The data
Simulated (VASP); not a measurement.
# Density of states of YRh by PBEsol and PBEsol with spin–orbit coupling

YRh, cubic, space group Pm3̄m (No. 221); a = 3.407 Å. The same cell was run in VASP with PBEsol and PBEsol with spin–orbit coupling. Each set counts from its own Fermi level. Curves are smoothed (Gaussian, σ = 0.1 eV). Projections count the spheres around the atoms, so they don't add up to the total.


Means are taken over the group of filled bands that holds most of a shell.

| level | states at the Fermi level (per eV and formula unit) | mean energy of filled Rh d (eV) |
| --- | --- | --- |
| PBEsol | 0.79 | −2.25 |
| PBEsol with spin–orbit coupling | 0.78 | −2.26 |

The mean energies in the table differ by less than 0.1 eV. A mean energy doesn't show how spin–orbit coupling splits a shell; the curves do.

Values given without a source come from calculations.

Activity
What you give back should be exactly the lines of the data above from the line with "0.79 | −2.25 |" through the line with "The mean energies", both of those included, and nothing more.

Task output
| PBEsol | 0.79 | −2.25 |
| PBEsol with spin–orbit coupling | 0.78 | −2.26 |

The mean energies in the table differ by less than 0.1 eV. A mean energy doesn't show how spin–orbit coupling splits a shell; the curves do.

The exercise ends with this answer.